Return the data below exactly, stopping after the line with "### 2 The guess".

┌──

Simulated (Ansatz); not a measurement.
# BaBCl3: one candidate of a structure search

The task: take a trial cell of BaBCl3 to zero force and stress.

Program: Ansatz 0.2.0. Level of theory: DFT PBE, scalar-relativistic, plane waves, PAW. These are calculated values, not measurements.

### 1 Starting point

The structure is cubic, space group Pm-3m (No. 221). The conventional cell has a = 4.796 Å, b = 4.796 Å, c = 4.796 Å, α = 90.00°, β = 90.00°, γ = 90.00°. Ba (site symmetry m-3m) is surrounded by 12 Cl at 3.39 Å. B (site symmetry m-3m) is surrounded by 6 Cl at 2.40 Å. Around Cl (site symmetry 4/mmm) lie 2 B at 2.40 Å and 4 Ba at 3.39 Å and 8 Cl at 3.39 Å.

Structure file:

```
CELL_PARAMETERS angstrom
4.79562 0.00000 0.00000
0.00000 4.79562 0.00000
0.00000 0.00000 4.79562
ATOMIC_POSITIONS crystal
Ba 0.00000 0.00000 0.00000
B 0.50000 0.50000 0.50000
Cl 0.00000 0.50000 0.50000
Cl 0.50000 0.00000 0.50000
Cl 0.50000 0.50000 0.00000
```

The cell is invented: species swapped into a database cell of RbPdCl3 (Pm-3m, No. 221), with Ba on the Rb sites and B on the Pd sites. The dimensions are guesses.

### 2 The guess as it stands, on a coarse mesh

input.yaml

└──

> **Your solution**:
Simulated (Ansatz); not a measurement.
# BaBCl3: one candidate of a structure search

The task: take a trial cell of BaBCl3 to zero force and stress.

Program: Ansatz 0.2.0. Level of theory: DFT PBE, scalar-relativistic, plane waves, PAW. These are calculated values, not measurements.

### 1 Starting point

The structure is cubic, space group Pm-3m (No. 221). The conventional cell has a = 4.796 Å, b = 4.796 Å, c = 4.796 Å, α = 90.00°, β = 90.00°, γ = 90.00°. Ba (site symmetry m-3m) is surrounded by 12 Cl at 3.39 Å. B (site symmetry m-3m) is surrounded by 6 Cl at 2.40 Å. Around Cl (site symmetry 4/mmm) lie 2 B at 2.40 Å and 4 Ba at 3.39 Å and 8 Cl at 3.39 Å.

Structure file:

```
CELL_PARAMETERS angstrom
4.79562 0.00000 0.00000
0.00000 4.79562 0.00000
0.00000 0.00000 4.79562
ATOMIC_POSITIONS crystal
Ba 0.00000 0.00000 0.00000
B 0.50000 0.50000 0.50000
Cl 0.00000 0.50000 0.50000
Cl 0.50000 0.00000 0.50000
Cl 0.50000 0.50000 0.00000
```

The cell is invented: species swapped into a database cell of RbPdCl3 (Pm-3m, No. 221), with Ba on the Rb sites and B on the Pd sites. The dimensions are guesses.

### 2 The guess as it stands, on a coarse mesh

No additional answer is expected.